→ **SUPPLIED DATA**:
-*-
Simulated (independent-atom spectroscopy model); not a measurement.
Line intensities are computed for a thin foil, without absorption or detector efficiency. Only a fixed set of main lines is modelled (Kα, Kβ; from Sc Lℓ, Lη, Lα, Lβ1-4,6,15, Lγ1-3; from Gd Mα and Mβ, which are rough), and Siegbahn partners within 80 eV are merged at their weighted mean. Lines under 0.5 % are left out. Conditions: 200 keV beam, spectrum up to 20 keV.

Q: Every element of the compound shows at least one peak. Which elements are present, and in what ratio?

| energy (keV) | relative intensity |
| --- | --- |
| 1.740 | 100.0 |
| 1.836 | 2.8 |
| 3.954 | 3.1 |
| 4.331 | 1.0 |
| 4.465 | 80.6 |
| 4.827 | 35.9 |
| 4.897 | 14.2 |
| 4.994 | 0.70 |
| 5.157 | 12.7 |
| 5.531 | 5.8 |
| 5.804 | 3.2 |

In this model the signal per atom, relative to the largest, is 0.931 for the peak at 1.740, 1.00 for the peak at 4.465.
-*-

→ **BRIEF**:
Out of the listing above, reproduce exactly the lines from the one with "1.740 | 100.0 |" up to and including the one with "5.804 | 3.2 |".

→ **EXERCISE RESULT**:
| 1.740 | 100.0 |
| 1.836 | 2.8 |
| 3.954 | 3.1 |
| 4.331 | 1.0 |
| 4.465 | 80.6 |
| 4.827 | 35.9 |
| 4.897 | 14.2 |
| 4.994 | 0.70 |
| 5.157 | 12.7 |
| 5.531 | 5.8 |
| 5.804 | 3.2 |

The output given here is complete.